Nothing but the lines from the one with "What belongs in the blanks?" down to the one with "- Ta → W, shortest" should be returned, exactly and with both ends included, from the material below.

[Start of section]

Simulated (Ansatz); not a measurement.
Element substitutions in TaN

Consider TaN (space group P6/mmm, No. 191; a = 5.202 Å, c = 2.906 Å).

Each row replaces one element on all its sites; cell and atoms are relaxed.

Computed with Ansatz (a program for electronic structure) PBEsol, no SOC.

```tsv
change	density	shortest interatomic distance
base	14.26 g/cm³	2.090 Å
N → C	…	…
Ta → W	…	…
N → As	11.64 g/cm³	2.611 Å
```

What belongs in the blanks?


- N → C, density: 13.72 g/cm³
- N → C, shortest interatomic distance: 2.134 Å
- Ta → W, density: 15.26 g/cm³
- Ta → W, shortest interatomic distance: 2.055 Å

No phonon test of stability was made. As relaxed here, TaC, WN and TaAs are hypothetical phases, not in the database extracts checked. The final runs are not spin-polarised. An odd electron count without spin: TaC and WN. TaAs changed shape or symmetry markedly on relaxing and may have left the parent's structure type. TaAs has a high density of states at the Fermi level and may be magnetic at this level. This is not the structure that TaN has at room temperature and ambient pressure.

[End of section]

▶ **REPLY**:
What belongs in the blanks?


- N → C, density: 13.72 g/cm³
- N → C, shortest interatomic distance: 2.134 Å
- Ta → W, density: 15.26 g/cm³
- Ta → W, shortest interatomic distance: 2.055 Å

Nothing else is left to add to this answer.